▸ WORK REQUEST:
Entries follow. Give back exactly the lines starting at the one containing "# Surface energy" and ending at the one containing "The levels span", and no other lines.

▸ ENTRIES SHOWN:
***

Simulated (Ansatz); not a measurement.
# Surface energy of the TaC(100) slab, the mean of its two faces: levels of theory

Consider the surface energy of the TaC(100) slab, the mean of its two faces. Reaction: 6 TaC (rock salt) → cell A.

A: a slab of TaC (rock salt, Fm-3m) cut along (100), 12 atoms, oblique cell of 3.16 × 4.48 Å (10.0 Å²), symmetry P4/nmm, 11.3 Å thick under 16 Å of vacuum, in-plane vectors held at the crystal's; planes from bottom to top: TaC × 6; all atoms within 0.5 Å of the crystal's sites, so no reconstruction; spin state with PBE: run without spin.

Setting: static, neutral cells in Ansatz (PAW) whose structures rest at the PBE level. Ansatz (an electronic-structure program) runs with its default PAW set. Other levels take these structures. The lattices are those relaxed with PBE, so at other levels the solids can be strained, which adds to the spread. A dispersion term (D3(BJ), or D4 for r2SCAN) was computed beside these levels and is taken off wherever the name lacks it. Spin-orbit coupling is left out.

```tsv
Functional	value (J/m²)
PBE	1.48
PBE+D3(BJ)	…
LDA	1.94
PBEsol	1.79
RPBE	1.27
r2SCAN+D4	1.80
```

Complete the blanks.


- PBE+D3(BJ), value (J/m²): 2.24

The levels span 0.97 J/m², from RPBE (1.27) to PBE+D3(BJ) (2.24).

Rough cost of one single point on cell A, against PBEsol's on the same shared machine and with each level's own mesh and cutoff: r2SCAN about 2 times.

***

▸ TASK ANSWER:
# Surface energy of the TaC(100) slab, the mean of its two faces: levels of theory

Consider the surface energy of the TaC(100) slab, the mean of its two faces. Reaction: 6 TaC (rock salt) → cell A.

A: a slab of TaC (rock salt, Fm-3m) cut along (100), 12 atoms, oblique cell of 3.16 × 4.48 Å (10.0 Å²), symmetry P4/nmm, 11.3 Å thick under 16 Å of vacuum, in-plane vectors held at the crystal's; planes from bottom to top: TaC × 6; all atoms within 0.5 Å of the crystal's sites, so no reconstruction; spin state with PBE: run without spin.

Setting: static, neutral cells in Ansatz (PAW) whose structures rest at the PBE level. Ansatz (an electronic-structure program) runs with its default PAW set. Other levels take these structures. The lattices are those relaxed with PBE, so at other levels the solids can be strained, which adds to the spread. A dispersion term (D3(BJ), or D4 for r2SCAN) was computed beside these levels and is taken off wherever the name lacks it. Spin-orbit coupling is left out.

```tsv
Functional	value (J/m²)
PBE	1.48
PBE+D3(BJ)	…
LDA	1.94
PBEsol	1.79
RPBE	1.27
r2SCAN+D4	1.80
```

Complete the blanks.


- PBE+D3(BJ), value (J/m²): 2.24

The levels span 0.97 J/m², from RPBE (1.27) to PBE+D3(BJ) (2.24).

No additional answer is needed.